Exercise:
Your task is to transcribe, without alteration, the lines from the top of the material below through the line bearing "Level of theory: PBE", inclusive.

### Given information ###

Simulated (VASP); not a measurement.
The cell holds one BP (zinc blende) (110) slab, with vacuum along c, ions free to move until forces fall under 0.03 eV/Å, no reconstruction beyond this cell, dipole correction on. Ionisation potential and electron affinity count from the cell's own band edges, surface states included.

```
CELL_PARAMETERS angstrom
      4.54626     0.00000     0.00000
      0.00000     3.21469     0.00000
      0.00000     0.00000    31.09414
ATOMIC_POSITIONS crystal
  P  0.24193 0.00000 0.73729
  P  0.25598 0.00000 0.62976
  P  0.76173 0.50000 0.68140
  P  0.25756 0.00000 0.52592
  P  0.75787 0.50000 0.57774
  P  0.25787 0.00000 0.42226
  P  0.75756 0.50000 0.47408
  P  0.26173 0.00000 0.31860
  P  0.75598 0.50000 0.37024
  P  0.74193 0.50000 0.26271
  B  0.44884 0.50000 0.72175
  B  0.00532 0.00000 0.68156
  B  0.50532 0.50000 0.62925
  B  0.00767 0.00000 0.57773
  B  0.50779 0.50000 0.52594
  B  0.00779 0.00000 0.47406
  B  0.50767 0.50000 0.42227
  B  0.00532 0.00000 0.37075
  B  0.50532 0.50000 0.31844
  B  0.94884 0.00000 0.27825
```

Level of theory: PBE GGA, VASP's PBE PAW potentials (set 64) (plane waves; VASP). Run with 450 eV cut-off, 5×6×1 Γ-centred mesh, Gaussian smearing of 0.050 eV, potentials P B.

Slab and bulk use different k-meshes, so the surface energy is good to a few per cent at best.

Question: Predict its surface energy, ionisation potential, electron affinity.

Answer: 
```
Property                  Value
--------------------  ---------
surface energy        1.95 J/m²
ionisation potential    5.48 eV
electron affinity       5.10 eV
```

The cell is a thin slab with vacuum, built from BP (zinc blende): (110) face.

###

Exercise output:
Simulated (VASP); not a measurement.
The cell holds one BP (zinc blende) (110) slab, with vacuum along c, ions free to move until forces fall under 0.03 eV/Å, no reconstruction beyond this cell, dipole correction on. Ionisation potential and electron affinity count from the cell's own band edges, surface states included.

```
CELL_PARAMETERS angstrom
      4.54626     0.00000     0.00000
      0.00000     3.21469     0.00000
      0.00000     0.00000    31.09414
ATOMIC_POSITIONS crystal
  P  0.24193 0.00000 0.73729
  P  0.25598 0.00000 0.62976
  P  0.76173 0.50000 0.68140
  P  0.25756 0.00000 0.52592
  P  0.75787 0.50000 0.57774
  P  0.25787 0.00000 0.42226
  P  0.75756 0.50000 0.47408
  P  0.26173 0.00000 0.31860
  P  0.75598 0.50000 0.37024
  P  0.74193 0.50000 0.26271
  B  0.44884 0.50000 0.72175
  B  0.00532 0.00000 0.68156
  B  0.50532 0.50000 0.62925
  B  0.00767 0.00000 0.57773
  B  0.50779 0.50000 0.52594
  B  0.00779 0.00000 0.47406
  B  0.50767 0.50000 0.42227
  B  0.00532 0.00000 0.37075
  B  0.50532 0.50000 0.31844
  B  0.94884 0.00000 0.27825
```

Level of theory: PBE GGA, VASP's PBE PAW potentials (set 64) (plane waves; VASP). Run with 450 eV cut-off, 5×6×1 Γ-centred mesh, Gaussian smearing of 0.050 eV, potentials P B.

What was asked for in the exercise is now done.